Requirement: Give every line of the listing word for word, beginning at the first and including the line with "Answer: Band gap" as the last.

Study material:
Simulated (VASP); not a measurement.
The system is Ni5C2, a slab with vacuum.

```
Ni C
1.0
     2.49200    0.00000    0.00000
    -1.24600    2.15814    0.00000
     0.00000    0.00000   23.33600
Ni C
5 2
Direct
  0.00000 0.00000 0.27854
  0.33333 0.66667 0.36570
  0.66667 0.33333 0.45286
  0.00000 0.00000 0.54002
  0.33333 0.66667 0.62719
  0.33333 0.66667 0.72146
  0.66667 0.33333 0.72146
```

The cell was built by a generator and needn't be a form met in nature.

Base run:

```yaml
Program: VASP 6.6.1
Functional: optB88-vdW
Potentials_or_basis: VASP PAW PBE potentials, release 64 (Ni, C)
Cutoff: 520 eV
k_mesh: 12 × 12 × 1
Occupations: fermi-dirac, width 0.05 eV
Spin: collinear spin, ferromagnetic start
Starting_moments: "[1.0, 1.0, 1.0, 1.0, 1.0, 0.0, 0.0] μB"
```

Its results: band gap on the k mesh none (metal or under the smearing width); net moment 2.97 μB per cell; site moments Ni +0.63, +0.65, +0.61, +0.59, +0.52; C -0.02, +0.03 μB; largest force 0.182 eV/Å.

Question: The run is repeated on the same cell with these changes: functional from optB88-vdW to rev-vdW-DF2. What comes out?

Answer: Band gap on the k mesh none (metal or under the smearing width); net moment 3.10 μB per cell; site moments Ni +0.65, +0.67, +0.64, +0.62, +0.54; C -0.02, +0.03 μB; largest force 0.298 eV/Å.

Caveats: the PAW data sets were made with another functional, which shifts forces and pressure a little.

Result:
Simulated (VASP); not a measurement.
The system is Ni5C2, a slab with vacuum.

```
Ni C
1.0
     2.49200    0.00000    0.00000
    -1.24600    2.15814    0.00000
     0.00000    0.00000   23.33600
Ni C
5 2
Direct
  0.00000 0.00000 0.27854
  0.33333 0.66667 0.36570
  0.66667 0.33333 0.45286
  0.00000 0.00000 0.54002
  0.33333 0.66667 0.62719
  0.33333 0.66667 0.72146
  0.66667 0.33333 0.72146
```

The cell was built by a generator and needn't be a form met in nature.

Base run:

```yaml
Program: VASP 6.6.1
Functional: optB88-vdW
Potentials_or_basis: VASP PAW PBE potentials, release 64 (Ni, C)
Cutoff: 520 eV
k_mesh: 12 × 12 × 1
Occupations: fermi-dirac, width 0.05 eV
Spin: collinear spin, ferromagnetic start
Starting_moments: "[1.0, 1.0, 1.0, 1.0, 1.0, 0.0, 0.0] μB"
```

Its results: band gap on the k mesh none (metal or under the smearing width); net moment 2.97 μB per cell; site moments Ni +0.63, +0.65, +0.61, +0.59, +0.52; C -0.02, +0.03 μB; largest force 0.182 eV/Å.

Question: The run is repeated on the same cell with these changes: functional from optB88-vdW to rev-vdW-DF2. What comes out?

Answer: Band gap on the k mesh none (metal or under the smearing width); net moment 3.10 μB per cell; site moments Ni +0.65, +0.67, +0.64, +0.62, +0.54; C -0.02, +0.03 μB; largest force 0.298 eV/Å.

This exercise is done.